§ Required action: Starting at the line containing "ΔE (kcal/mol) |" and ending at the line containing "Largest T1 diagnostic", print every line of the material below exactly, both ends included, and stop there.

§ Input data:
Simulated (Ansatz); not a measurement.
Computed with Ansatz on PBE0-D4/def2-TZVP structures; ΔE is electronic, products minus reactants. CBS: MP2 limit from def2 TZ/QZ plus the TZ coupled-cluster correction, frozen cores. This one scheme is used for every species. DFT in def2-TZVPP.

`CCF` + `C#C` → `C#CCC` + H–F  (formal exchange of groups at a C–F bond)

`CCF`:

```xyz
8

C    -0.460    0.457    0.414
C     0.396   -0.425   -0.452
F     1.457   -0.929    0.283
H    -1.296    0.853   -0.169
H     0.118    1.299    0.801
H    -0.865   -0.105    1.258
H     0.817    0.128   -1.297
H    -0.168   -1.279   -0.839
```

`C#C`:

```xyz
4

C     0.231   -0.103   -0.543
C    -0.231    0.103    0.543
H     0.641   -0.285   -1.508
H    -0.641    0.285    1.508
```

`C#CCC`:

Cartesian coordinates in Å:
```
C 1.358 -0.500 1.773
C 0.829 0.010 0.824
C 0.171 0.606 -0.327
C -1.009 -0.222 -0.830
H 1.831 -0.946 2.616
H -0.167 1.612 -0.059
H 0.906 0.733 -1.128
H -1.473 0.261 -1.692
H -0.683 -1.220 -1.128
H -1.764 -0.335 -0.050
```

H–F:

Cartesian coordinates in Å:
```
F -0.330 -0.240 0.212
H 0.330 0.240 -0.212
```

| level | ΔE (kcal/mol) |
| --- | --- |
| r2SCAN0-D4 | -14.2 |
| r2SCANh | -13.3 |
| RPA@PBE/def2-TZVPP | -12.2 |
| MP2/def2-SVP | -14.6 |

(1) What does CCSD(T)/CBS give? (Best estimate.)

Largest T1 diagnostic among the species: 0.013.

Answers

§ Written answer:
| level | ΔE (kcal/mol) |
| --- | --- |
| r2SCAN0-D4 | -14.2 |
| r2SCANh | -13.3 |
| RPA@PBE/def2-TZVPP | -12.2 |
| MP2/def2-SVP | -14.6 |

(1) What does CCSD(T)/CBS give? (Best estimate.)

Largest T1 diagnostic among the species: 0.013.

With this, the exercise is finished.